# Requirement:
Without changing a character, output all of the records.

────────────────────────────────────────

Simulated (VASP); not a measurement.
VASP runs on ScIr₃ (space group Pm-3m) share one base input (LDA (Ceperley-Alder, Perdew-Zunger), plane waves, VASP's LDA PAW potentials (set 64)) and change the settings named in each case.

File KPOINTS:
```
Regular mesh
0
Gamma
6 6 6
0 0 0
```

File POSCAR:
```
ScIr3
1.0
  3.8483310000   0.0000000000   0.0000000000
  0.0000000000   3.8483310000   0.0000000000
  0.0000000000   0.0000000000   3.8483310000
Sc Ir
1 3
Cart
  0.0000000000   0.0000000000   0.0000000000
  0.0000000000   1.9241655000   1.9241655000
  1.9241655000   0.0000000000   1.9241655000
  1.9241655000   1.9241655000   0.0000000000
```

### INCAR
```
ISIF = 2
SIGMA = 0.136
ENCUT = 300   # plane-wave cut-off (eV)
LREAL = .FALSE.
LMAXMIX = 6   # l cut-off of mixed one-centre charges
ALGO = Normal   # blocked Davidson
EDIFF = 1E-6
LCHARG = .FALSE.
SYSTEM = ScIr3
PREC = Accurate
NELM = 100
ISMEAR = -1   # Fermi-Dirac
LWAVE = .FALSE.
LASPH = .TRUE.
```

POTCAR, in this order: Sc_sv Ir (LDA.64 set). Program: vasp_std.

────────────────────────────────────────

# Task answer:
Simulated (VASP); not a measurement.
VASP runs on ScIr₃ (space group Pm-3m) share one base input (LDA (Ceperley-Alder, Perdew-Zunger), plane waves, VASP's LDA PAW potentials (set 64)) and change the settings named in each case.

File KPOINTS:
```
Regular mesh
0
Gamma
6 6 6
0 0 0
```

File POSCAR:
```
ScIr3
1.0
  3.8483310000   0.0000000000   0.0000000000
  0.0000000000   3.8483310000   0.0000000000
  0.0000000000   0.0000000000   3.8483310000
Sc Ir
1 3
Cart
  0.0000000000   0.0000000000   0.0000000000
  0.0000000000   1.9241655000   1.9241655000
  1.9241655000   0.0000000000   1.9241655000
  1.9241655000   1.9241655000   0.0000000000
```

### INCAR
```
ISIF = 2
SIGMA = 0.136
ENCUT = 300   # plane-wave cut-off (eV)
LREAL = .FALSE.
LMAXMIX = 6   # l cut-off of mixed one-centre charges
ALGO = Normal   # blocked Davidson
EDIFF = 1E-6
LCHARG = .FALSE.
SYSTEM = ScIr3
PREC = Accurate
NELM = 100
ISMEAR = -1   # Fermi-Dirac
LWAVE = .FALSE.
LASPH = .TRUE.
```

POTCAR, in this order: Sc_sv Ir (LDA.64 set). Program: vasp_std.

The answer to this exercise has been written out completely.